── Study material

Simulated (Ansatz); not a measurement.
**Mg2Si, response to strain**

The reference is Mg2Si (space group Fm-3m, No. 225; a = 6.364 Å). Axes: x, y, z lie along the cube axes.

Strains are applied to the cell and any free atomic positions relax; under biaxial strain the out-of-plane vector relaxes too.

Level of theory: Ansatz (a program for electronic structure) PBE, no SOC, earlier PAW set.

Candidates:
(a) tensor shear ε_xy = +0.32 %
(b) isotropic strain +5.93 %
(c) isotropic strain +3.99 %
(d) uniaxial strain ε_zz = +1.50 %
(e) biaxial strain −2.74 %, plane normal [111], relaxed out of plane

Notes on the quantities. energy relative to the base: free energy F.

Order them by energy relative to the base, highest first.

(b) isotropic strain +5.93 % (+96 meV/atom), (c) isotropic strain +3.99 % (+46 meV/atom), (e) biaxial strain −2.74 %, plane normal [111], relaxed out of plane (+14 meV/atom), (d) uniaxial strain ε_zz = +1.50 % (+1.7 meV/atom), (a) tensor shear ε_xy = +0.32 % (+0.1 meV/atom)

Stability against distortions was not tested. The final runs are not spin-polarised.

────

From the first line of the material above down to the line with "Order them by", output each line exactly; include both of those lines and add no others.

Simulated (Ansatz); not a measurement.
**Mg2Si, response to strain**

The reference is Mg2Si (space group Fm-3m, No. 225; a = 6.364 Å). Axes: x, y, z lie along the cube axes.

Strains are applied to the cell and any free atomic positions relax; under biaxial strain the out-of-plane vector relaxes too.

Level of theory: Ansatz (a program for electronic structure) PBE, no SOC, earlier PAW set.

Candidates:
(a) tensor shear ε_xy = +0.32 %
(b) isotropic strain +5.93 %
(c) isotropic strain +3.99 %
(d) uniaxial strain ε_zz = +1.50 %
(e) biaxial strain −2.74 %, plane normal [111], relaxed out of plane

Notes on the quantities. energy relative to the base: free energy F.

Order them by energy relative to the base, highest first.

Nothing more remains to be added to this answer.